_Required action_
Using the entries that follow, write out the line containing "17.39 | 0.00 |", the line containing "The largest change", and every line between them, exactly and nothing else.

────────

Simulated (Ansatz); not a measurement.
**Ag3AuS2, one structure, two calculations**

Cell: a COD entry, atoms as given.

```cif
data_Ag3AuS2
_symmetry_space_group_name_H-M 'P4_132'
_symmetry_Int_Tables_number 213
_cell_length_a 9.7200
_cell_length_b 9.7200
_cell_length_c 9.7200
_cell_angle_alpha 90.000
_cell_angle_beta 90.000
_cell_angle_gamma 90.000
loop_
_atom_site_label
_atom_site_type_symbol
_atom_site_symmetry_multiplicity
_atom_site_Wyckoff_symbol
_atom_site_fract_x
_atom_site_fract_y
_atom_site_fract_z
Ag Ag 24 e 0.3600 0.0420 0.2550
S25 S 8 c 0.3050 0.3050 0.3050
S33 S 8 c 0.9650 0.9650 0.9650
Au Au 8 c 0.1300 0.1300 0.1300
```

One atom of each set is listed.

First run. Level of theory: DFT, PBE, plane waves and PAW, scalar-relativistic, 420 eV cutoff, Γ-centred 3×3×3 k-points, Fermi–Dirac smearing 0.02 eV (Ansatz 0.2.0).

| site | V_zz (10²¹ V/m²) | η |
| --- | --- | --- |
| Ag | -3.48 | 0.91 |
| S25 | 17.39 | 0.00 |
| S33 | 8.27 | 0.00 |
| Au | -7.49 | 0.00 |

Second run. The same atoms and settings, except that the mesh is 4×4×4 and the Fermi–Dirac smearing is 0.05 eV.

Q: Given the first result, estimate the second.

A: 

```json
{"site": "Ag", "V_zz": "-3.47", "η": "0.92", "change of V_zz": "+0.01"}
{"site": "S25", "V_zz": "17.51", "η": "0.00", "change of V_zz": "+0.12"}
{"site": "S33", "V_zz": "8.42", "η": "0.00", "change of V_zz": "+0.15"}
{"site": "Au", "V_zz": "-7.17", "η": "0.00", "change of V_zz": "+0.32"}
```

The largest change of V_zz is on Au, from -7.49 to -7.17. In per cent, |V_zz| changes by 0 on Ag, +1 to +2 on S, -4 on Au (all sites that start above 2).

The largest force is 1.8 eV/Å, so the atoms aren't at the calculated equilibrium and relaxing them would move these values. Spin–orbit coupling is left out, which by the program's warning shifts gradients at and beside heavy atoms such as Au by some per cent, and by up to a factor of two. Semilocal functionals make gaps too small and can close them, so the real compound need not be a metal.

────────

_Written solution_
| S25 | 17.39 | 0.00 |
| S33 | 8.27 | 0.00 |
| Au | -7.49 | 0.00 |

Second run. The same atoms and settings, except that the mesh is 4×4×4 and the Fermi–Dirac smearing is 0.05 eV.

Q: Given the first result, estimate the second.

A: 

```json
{"site": "Ag", "V_zz": "-3.47", "η": "0.92", "change of V_zz": "+0.01"}
{"site": "S25", "V_zz": "17.51", "η": "0.00", "change of V_zz": "+0.12"}
{"site": "S33", "V_zz": "8.42", "η": "0.00", "change of V_zz": "+0.15"}
{"site": "Au", "V_zz": "-7.17", "η": "0.00", "change of V_zz": "+0.32"}
```

The largest change of V_zz is on Au, from -7.49 to -7.17. In per cent, |V_zz| changes by 0 on Ag, +1 to +2 on S, -4 on Au (all sites that start above 2).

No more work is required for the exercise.